[[ PROVIDED INFORMATION, beginning ]]
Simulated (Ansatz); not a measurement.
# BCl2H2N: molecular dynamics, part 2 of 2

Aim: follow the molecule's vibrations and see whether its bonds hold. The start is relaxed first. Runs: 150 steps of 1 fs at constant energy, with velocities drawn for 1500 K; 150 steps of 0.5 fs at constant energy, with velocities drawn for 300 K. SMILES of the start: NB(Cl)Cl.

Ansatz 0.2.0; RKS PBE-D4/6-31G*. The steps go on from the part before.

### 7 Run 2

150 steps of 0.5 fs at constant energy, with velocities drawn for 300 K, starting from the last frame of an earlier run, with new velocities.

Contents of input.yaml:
[[ PROVIDED INFORMATION, end ]]

ACTION ITEM: Take the line above containing "# BCl2H2N: molecular dynamics, part 2 of 2", the line containing "### 7 Run 2", and all lines in between, and copy them exactly without anything else.

ANSWER SPACE:
# BCl2H2N: molecular dynamics, part 2 of 2

Aim: follow the molecule's vibrations and see whether its bonds hold. The start is relaxed first. Runs: 150 steps of 1 fs at constant energy, with velocities drawn for 1500 K; 150 steps of 0.5 fs at constant energy, with velocities drawn for 300 K. SMILES of the start: NB(Cl)Cl.

Ansatz 0.2.0; RKS PBE-D4/6-31G*. The steps go on from the part before.

### 7 Run 2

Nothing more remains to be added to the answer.